:: REQUIRED ACTION ::
Exactly retype the lines of the material from its first line to the line with "width 0.05 eV |", including both.

:: RECORD EXTRACTS ::
◇ ◇ ◇ ◇

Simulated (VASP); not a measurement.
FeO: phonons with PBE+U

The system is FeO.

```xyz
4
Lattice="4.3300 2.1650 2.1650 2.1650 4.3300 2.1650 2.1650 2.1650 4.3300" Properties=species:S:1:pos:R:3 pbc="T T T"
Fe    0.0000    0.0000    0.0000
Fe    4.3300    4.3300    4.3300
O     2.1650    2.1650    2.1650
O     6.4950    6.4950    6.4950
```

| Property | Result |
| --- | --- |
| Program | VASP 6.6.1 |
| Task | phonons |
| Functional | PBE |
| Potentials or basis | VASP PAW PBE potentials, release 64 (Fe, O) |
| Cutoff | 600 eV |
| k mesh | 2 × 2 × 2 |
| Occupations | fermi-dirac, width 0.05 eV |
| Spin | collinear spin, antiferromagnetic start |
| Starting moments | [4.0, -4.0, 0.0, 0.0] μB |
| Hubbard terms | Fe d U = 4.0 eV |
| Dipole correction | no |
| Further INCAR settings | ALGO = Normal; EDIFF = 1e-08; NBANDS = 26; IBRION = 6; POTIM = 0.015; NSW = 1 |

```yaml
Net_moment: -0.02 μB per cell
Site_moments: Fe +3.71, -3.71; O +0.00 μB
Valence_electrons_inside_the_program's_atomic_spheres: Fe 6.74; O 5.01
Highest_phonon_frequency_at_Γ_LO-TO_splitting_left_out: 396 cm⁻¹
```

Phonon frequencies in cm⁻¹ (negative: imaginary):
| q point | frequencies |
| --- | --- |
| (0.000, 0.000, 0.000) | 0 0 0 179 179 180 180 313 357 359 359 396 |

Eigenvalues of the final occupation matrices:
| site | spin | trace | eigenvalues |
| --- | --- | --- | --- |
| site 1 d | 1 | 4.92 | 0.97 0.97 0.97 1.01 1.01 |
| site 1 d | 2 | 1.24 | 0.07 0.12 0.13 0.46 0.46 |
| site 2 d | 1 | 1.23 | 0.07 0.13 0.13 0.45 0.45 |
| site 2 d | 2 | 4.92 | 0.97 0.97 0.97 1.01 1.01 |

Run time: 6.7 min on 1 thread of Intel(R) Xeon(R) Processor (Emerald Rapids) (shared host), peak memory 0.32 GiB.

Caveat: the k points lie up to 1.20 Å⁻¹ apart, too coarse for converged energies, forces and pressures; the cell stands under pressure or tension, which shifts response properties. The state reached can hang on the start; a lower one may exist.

◇ ◇ ◇ ◇

:: TASK OUTPUT ::
Simulated (VASP); not a measurement.
FeO: phonons with PBE+U

The system is FeO.

```xyz
4
Lattice="4.3300 2.1650 2.1650 2.1650 4.3300 2.1650 2.1650 2.1650 4.3300" Properties=species:S:1:pos:R:3 pbc="T T T"
Fe    0.0000    0.0000    0.0000
Fe    4.3300    4.3300    4.3300
O     2.1650    2.1650    2.1650
O     6.4950    6.4950    6.4950
```

| Property | Result |
| --- | --- |
| Program | VASP 6.6.1 |
| Task | phonons |
| Functional | PBE |
| Potentials or basis | VASP PAW PBE potentials, release 64 (Fe, O) |
| Cutoff | 600 eV |
| k mesh | 2 × 2 × 2 |
| Occupations | fermi-dirac, width 0.05 eV |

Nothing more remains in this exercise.